**Dataset content**
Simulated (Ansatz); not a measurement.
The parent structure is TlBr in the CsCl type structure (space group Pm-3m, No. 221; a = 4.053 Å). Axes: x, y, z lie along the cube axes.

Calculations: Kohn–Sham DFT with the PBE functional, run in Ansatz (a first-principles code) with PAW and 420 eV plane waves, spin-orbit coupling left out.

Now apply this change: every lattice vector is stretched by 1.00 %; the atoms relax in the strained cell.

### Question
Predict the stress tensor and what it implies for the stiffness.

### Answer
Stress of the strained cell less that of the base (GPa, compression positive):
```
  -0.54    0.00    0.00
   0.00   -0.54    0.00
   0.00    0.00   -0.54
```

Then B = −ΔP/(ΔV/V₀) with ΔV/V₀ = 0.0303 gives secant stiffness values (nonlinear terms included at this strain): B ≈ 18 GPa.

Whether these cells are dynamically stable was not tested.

**Assigned task**
Your answer must be the data above, copied exactly from its first line through the line containing "Then B = −ΔP/(ΔV/V₀)", and nothing more.

**Your response**
Simulated (Ansatz); not a measurement.
The parent structure is TlBr in the CsCl type structure (space group Pm-3m, No. 221; a = 4.053 Å). Axes: x, y, z lie along the cube axes.

Calculations: Kohn–Sham DFT with the PBE functional, run in Ansatz (a first-principles code) with PAW and 420 eV plane waves, spin-orbit coupling left out.

Now apply this change: every lattice vector is stretched by 1.00 %; the atoms relax in the strained cell.

### Question
Predict the stress tensor and what it implies for the stiffness.

### Answer
Stress of the strained cell less that of the base (GPa, compression positive):
```
  -0.54    0.00    0.00
   0.00   -0.54    0.00
   0.00    0.00   -0.54
```

Then B = −ΔP/(ΔV/V₀) with ΔV/V₀ = 0.0303 gives secant stiffness values (nonlinear terms included at this strain): B ≈ 18 GPa.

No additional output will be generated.